▶ _EXERCISE_
Extract exactly those lines that lie between the start of the material and the line with "Na20 | 0.48 |", including both boundary lines and no others.

________________________________________

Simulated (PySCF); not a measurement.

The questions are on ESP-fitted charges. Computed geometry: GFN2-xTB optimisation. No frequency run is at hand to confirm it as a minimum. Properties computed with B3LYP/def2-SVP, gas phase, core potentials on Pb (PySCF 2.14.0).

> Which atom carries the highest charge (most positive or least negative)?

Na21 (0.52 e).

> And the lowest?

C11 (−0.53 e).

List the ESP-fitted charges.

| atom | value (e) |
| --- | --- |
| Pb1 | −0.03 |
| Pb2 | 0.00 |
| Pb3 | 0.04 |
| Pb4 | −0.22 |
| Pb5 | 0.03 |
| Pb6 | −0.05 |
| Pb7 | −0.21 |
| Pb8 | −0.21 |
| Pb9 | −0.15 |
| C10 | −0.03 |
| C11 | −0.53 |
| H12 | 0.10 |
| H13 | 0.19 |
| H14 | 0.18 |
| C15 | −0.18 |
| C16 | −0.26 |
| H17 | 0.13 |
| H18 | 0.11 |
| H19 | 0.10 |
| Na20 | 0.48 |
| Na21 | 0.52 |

________________________________________

▶ _EXERCISE RESULT_
Simulated (PySCF); not a measurement.

The questions are on ESP-fitted charges. Computed geometry: GFN2-xTB optimisation. No frequency run is at hand to confirm it as a minimum. Properties computed with B3LYP/def2-SVP, gas phase, core potentials on Pb (PySCF 2.14.0).

> Which atom carries the highest charge (most positive or least negative)?

Na21 (0.52 e).

> And the lowest?

C11 (−0.53 e).

List the ESP-fitted charges.

| atom | value (e) |
| --- | --- |
| Pb1 | −0.03 |
| Pb2 | 0.00 |
| Pb3 | 0.04 |
| Pb4 | −0.22 |
| Pb5 | 0.03 |
| Pb6 | −0.05 |
| Pb7 | −0.21 |
| Pb8 | −0.21 |
| Pb9 | −0.15 |
| C10 | −0.03 |
| C11 | −0.53 |
| H12 | 0.10 |
| H13 | 0.19 |
| H14 | 0.18 |
| C15 | −0.18 |
| C16 | −0.26 |
| H17 | 0.13 |
| H18 | 0.11 |
| H19 | 0.10 |
| Na20 | 0.48 |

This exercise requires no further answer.